(Provided information)

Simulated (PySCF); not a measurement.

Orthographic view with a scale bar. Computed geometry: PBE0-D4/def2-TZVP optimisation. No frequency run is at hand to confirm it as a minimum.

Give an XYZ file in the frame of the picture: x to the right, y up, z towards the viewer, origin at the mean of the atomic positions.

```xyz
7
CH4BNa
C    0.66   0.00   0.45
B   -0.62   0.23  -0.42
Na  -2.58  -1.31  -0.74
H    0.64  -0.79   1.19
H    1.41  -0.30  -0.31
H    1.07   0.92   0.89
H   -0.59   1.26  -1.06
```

(End Provided information)

## Required action:
Recopy the whole listing exactly.

## Written solution:
Simulated (PySCF); not a measurement.

Orthographic view with a scale bar. Computed geometry: PBE0-D4/def2-TZVP optimisation. No frequency run is at hand to confirm it as a minimum.

Give an XYZ file in the frame of the picture: x to the right, y up, z towards the viewer, origin at the mean of the atomic positions.

```xyz
7
CH4BNa
C    0.66   0.00   0.45
B   -0.62   0.23  -0.42
Na  -2.58  -1.31  -0.74
H    0.64  -0.79   1.19
H    1.41  -0.30  -0.31
H    1.07   0.92   0.89
H   -0.59   1.26  -1.06
```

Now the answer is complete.